···

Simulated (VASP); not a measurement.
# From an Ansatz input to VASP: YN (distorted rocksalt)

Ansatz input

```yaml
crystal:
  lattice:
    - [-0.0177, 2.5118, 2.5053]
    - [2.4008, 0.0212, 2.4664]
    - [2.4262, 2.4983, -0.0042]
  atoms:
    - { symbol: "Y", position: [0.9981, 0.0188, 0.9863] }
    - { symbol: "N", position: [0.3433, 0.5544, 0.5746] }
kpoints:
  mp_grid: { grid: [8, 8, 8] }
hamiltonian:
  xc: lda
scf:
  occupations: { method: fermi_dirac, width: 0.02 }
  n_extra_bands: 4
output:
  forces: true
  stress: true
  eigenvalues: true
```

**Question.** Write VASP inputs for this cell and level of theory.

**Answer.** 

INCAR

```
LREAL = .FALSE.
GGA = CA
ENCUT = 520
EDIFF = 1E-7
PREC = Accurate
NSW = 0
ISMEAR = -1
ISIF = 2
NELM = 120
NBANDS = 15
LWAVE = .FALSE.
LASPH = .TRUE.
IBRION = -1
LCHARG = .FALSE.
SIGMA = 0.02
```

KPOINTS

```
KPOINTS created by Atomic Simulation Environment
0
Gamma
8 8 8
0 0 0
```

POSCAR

···

# Work request
Set down the whole listing again. Keep every word as it is.

# Solution
Simulated (VASP); not a measurement.
# From an Ansatz input to VASP: YN (distorted rocksalt)

Ansatz input

```yaml
crystal:
  lattice:
    - [-0.0177, 2.5118, 2.5053]
    - [2.4008, 0.0212, 2.4664]
    - [2.4262, 2.4983, -0.0042]
  atoms:
    - { symbol: "Y", position: [0.9981, 0.0188, 0.9863] }
    - { symbol: "N", position: [0.3433, 0.5544, 0.5746] }
kpoints:
  mp_grid: { grid: [8, 8, 8] }
hamiltonian:
  xc: lda
scf:
  occupations: { method: fermi_dirac, width: 0.02 }
  n_extra_bands: 4
output:
  forces: true
  stress: true
  eigenvalues: true
```

**Question.** Write VASP inputs for this cell and level of theory.

**Answer.** 

INCAR

```
LREAL = .FALSE.
GGA = CA
ENCUT = 520
EDIFF = 1E-7
PREC = Accurate
NSW = 0
ISMEAR = -1
ISIF = 2
NELM = 120
NBANDS = 15
LWAVE = .FALSE.
LASPH = .TRUE.
IBRION = -1
LCHARG = .FALSE.
SIGMA = 0.02
```

KPOINTS

```
KPOINTS created by Atomic Simulation Environment
0
Gamma
8 8 8
0 0 0
```

POSCAR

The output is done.